* [Work task] Nothing after the line containing "Te2Mo, a = 3.52" belongs in the answer; write out exactly every line from the start of the material up to it, including it.

● ● ●
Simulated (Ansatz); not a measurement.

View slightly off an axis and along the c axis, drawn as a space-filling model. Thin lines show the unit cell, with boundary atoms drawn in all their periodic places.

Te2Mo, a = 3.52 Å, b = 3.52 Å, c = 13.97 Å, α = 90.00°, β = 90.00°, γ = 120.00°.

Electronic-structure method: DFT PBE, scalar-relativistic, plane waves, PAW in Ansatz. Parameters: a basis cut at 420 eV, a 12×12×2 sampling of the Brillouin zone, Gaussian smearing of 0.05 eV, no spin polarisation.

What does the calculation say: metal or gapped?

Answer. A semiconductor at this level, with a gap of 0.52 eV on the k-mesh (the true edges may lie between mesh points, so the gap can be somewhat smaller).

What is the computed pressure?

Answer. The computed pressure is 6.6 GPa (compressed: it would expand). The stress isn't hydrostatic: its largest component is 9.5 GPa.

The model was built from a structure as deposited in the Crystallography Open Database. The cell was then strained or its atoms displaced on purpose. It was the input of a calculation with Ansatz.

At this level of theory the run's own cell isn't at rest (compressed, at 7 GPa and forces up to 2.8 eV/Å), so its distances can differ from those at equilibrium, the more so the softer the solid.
● ● ●

* [Written solution]
Simulated (Ansatz); not a measurement.

View slightly off an axis and along the c axis, drawn as a space-filling model. Thin lines show the unit cell, with boundary atoms drawn in all their periodic places.

Te2Mo, a = 3.52 Å, b = 3.52 Å, c = 13.97 Å, α = 90.00°, β = 90.00°, γ = 120.00°.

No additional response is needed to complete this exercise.